Activity: Each record that follows is to be reproduced verbatim.

Listed records:
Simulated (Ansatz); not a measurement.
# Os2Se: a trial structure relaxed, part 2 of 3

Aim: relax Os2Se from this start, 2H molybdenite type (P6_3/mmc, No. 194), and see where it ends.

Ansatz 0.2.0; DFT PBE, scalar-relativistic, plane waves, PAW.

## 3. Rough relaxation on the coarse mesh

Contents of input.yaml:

Exercise response:
Simulated (Ansatz); not a measurement.
# Os2Se: a trial structure relaxed, part 2 of 3

Aim: relax Os2Se from this start, 2H molybdenite type (P6_3/mmc, No. 194), and see where it ends.

Ansatz 0.2.0; DFT PBE, scalar-relativistic, plane waves, PAW.

## 3. Rough relaxation on the coarse mesh

Contents of input.yaml:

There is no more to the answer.